Supplied records »
******************************

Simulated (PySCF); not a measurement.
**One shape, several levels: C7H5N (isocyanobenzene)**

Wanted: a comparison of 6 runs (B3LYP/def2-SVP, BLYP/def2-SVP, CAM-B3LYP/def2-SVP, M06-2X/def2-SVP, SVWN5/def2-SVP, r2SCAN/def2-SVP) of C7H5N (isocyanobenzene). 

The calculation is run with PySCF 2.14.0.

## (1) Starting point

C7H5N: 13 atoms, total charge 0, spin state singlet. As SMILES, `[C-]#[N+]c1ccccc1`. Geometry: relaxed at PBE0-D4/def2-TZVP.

******************************

Work item » Output the material above, all of it, exactly.

Exercise answer »
Simulated (PySCF); not a measurement.
**One shape, several levels: C7H5N (isocyanobenzene)**

Wanted: a comparison of 6 runs (B3LYP/def2-SVP, BLYP/def2-SVP, CAM-B3LYP/def2-SVP, M06-2X/def2-SVP, SVWN5/def2-SVP, r2SCAN/def2-SVP) of C7H5N (isocyanobenzene). 

The calculation is run with PySCF 2.14.0.

## (1) Starting point

C7H5N: 13 atoms, total charge 0, spin state singlet. As SMILES, `[C-]#[N+]c1ccccc1`. Geometry: relaxed at PBE0-D4/def2-TZVP.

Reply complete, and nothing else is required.